Available data »
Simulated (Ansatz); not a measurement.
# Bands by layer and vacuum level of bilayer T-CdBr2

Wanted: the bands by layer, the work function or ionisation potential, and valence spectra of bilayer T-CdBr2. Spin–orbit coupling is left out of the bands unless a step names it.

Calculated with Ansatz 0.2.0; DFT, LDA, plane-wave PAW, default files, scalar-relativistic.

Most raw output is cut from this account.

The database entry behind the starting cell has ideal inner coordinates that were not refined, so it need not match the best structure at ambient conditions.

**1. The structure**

Exercise » An exact copy of the listing is what's needed here.

Answer area »
Simulated (Ansatz); not a measurement.
# Bands by layer and vacuum level of bilayer T-CdBr2

Wanted: the bands by layer, the work function or ionisation potential, and valence spectra of bilayer T-CdBr2. Spin–orbit coupling is left out of the bands unless a step names it.

Calculated with Ansatz 0.2.0; DFT, LDA, plane-wave PAW, default files, scalar-relativistic.

Most raw output is cut from this account.

The database entry behind the starting cell has ideal inner coordinates that were not refined, so it need not match the best structure at ambient conditions.

**1. The structure**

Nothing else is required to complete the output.